WORK ITEM: Copy out exactly the stretch of the listing below that begins at the line containing "### Step 6. PBEsol, k-mesh 12×12×10" and ends at the line containing "This run takes", and copy nothing outside it.

DATASET CONTENT:
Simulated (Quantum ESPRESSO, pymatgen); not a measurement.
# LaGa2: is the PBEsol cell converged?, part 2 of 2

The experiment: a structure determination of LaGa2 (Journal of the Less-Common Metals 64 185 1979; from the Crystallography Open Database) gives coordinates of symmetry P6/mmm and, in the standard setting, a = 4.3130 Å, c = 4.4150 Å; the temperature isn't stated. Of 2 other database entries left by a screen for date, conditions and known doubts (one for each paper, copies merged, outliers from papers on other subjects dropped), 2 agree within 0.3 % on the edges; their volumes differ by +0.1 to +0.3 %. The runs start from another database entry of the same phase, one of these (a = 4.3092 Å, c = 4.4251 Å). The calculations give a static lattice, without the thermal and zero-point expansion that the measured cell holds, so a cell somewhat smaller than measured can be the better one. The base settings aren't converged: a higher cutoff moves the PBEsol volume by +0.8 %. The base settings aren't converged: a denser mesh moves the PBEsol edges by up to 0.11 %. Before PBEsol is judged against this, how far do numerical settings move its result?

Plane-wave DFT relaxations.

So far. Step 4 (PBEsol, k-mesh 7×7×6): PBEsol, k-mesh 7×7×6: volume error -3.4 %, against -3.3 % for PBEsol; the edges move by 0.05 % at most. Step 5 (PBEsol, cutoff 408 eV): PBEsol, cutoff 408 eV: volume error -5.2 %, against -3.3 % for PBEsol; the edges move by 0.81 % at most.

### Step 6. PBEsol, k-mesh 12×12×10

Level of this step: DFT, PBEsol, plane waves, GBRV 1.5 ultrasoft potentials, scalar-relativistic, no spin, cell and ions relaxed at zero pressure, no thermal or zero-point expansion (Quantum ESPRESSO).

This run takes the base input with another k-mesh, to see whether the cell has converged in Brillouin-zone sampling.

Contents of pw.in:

EXERCISE RESULT:
### Step 6. PBEsol, k-mesh 12×12×10

Level of this step: DFT, PBEsol, plane waves, GBRV 1.5 ultrasoft potentials, scalar-relativistic, no spin, cell and ions relaxed at zero pressure, no thermal or zero-point expansion (Quantum ESPRESSO).

This run takes the base input with another k-mesh, to see whether the cell has converged in Brillouin-zone sampling.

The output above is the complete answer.